*** Opening The data ***
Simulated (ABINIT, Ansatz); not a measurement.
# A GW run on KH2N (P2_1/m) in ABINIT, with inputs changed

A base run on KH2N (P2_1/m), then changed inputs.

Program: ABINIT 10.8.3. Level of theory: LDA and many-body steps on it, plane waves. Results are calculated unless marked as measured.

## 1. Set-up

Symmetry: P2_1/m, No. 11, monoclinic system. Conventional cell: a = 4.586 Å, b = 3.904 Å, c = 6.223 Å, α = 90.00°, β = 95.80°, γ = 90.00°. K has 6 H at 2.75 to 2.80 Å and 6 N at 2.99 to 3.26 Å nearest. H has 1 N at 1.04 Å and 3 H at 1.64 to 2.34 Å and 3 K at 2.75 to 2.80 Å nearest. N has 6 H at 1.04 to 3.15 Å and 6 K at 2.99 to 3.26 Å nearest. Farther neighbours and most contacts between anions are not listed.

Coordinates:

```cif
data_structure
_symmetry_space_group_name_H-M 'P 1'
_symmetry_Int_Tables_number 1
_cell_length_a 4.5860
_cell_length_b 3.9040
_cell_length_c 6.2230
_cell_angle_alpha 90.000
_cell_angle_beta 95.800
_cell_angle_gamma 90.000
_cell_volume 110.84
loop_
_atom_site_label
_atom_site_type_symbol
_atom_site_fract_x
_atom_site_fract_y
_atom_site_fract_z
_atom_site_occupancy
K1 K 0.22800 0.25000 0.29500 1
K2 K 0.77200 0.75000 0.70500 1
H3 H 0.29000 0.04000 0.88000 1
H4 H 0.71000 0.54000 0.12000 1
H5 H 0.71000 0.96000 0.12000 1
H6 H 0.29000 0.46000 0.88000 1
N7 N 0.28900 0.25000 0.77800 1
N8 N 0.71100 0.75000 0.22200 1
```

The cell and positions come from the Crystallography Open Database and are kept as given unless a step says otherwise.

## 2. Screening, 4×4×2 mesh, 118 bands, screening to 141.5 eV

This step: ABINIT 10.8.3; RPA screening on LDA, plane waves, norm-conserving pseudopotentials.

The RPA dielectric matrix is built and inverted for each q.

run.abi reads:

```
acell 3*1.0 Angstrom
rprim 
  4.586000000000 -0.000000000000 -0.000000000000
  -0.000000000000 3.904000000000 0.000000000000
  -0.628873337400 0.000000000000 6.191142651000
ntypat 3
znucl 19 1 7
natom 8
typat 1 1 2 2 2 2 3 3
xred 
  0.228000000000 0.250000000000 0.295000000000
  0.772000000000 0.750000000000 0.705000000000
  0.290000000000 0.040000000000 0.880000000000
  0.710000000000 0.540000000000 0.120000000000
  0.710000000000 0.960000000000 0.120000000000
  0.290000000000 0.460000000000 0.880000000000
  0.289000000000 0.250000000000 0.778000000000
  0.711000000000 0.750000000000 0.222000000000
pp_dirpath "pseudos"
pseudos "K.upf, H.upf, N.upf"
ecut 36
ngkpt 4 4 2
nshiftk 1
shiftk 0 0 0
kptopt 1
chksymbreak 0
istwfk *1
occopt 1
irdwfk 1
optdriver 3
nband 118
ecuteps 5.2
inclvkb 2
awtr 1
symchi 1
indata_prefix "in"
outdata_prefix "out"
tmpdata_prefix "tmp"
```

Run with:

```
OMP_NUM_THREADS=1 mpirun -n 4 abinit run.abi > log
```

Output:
*** Closing The data ***

### Brief
Restate the material word for word, but only from its first line through the line containing "## 2. Screening, 4×4×2".

### Exercise output
Simulated (ABINIT, Ansatz); not a measurement.
# A GW run on KH2N (P2_1/m) in ABINIT, with inputs changed

A base run on KH2N (P2_1/m), then changed inputs.

Program: ABINIT 10.8.3. Level of theory: LDA and many-body steps on it, plane waves. Results are calculated unless marked as measured.

## 1. Set-up

Symmetry: P2_1/m, No. 11, monoclinic system. Conventional cell: a = 4.586 Å, b = 3.904 Å, c = 6.223 Å, α = 90.00°, β = 95.80°, γ = 90.00°. K has 6 H at 2.75 to 2.80 Å and 6 N at 2.99 to 3.26 Å nearest. H has 1 N at 1.04 Å and 3 H at 1.64 to 2.34 Å and 3 K at 2.75 to 2.80 Å nearest. N has 6 H at 1.04 to 3.15 Å and 6 K at 2.99 to 3.26 Å nearest. Farther neighbours and most contacts between anions are not listed.

Coordinates:

```cif
data_structure
_symmetry_space_group_name_H-M 'P 1'
_symmetry_Int_Tables_number 1
_cell_length_a 4.5860
_cell_length_b 3.9040
_cell_length_c 6.2230
_cell_angle_alpha 90.000
_cell_angle_beta 95.800
_cell_angle_gamma 90.000
_cell_volume 110.84
loop_
_atom_site_label
_atom_site_type_symbol
_atom_site_fract_x
_atom_site_fract_y
_atom_site_fract_z
_atom_site_occupancy
K1 K 0.22800 0.25000 0.29500 1
K2 K 0.77200 0.75000 0.70500 1
H3 H 0.29000 0.04000 0.88000 1
H4 H 0.71000 0.54000 0.12000 1
H5 H 0.71000 0.96000 0.12000 1
H6 H 0.29000 0.46000 0.88000 1
N7 N 0.28900 0.25000 0.77800 1
N8 N 0.71100 0.75000 0.22200 1
```

The cell and positions come from the Crystallography Open Database and are kept as given unless a step says otherwise.

## 2. Screening, 4×4×2 mesh, 118 bands, screening to 141.5 eV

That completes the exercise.